### [Supplied entries]
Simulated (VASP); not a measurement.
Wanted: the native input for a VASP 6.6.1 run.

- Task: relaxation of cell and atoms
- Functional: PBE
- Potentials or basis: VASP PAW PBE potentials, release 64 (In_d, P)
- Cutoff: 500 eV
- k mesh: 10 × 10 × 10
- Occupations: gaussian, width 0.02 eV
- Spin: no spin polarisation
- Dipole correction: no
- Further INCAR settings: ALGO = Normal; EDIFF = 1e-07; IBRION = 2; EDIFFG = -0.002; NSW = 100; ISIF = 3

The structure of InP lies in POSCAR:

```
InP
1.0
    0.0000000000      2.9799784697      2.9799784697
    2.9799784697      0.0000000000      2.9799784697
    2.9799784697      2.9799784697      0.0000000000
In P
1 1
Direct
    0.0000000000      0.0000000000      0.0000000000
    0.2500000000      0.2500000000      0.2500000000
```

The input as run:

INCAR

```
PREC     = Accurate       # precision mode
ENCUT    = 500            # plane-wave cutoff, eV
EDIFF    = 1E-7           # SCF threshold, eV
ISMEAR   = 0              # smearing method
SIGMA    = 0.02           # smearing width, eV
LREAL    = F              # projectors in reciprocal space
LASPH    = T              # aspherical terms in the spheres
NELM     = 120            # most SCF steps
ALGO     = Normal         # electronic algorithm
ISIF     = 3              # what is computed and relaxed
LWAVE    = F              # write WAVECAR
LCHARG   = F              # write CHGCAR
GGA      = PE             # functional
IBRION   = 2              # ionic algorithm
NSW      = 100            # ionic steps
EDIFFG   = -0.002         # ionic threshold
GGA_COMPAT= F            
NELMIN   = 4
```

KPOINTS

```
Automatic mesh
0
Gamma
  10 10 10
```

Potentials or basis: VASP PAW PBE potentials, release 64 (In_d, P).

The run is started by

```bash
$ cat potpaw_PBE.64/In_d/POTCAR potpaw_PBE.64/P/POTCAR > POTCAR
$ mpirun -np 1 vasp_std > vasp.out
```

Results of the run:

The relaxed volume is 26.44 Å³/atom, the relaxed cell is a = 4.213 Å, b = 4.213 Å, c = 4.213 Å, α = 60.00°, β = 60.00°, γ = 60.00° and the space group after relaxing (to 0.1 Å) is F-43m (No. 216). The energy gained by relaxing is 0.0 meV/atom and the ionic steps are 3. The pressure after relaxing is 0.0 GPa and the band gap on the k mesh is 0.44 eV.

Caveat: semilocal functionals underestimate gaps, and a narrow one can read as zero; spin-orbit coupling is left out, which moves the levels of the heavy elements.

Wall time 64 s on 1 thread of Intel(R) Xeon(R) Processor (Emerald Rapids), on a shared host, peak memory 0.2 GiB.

### [Work order]
Above are the lines; repeat exactly the ones from the line containing "Results of the" down to the line containing "Caveat: semilocal functionals", both inclusive.

### [Exercise solution]
Results of the run:

The relaxed volume is 26.44 Å³/atom, the relaxed cell is a = 4.213 Å, b = 4.213 Å, c = 4.213 Å, α = 60.00°, β = 60.00°, γ = 60.00° and the space group after relaxing (to 0.1 Å) is F-43m (No. 216). The energy gained by relaxing is 0.0 meV/atom and the ionic steps are 3. The pressure after relaxing is 0.0 GPa and the band gap on the k mesh is 0.44 eV.

Caveat: semilocal functionals underestimate gaps, and a narrow one can read as zero; spin-orbit coupling is left out, which moves the levels of the heavy elements.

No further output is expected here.